• BRIEF: The answer must repeat each line of the material exactly.

• SOURCE MATERIAL:
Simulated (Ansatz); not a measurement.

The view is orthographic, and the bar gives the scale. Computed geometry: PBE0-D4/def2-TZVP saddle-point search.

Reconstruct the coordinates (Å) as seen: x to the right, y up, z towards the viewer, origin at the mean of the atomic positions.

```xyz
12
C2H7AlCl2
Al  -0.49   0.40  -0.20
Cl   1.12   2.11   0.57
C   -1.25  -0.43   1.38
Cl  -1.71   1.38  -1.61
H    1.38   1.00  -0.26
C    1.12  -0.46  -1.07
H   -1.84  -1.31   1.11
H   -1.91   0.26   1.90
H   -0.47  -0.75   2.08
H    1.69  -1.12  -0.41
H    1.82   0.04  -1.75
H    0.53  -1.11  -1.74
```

• TASK SOLUTION:
Simulated (Ansatz); not a measurement.

The view is orthographic, and the bar gives the scale. Computed geometry: PBE0-D4/def2-TZVP saddle-point search.

Reconstruct the coordinates (Å) as seen: x to the right, y up, z towards the viewer, origin at the mean of the atomic positions.

```xyz
12
C2H7AlCl2
Al  -0.49   0.40  -0.20
Cl   1.12   2.11   0.57
C   -1.25  -0.43   1.38
Cl  -1.71   1.38  -1.61
H    1.38   1.00  -0.26
C    1.12  -0.46  -1.07
H   -1.84  -1.31   1.11
H   -1.91   0.26   1.90
H   -0.47  -0.75   2.08
H    1.69  -1.12  -0.41
H    1.82   0.04  -1.75
H    0.53  -1.11  -1.74
```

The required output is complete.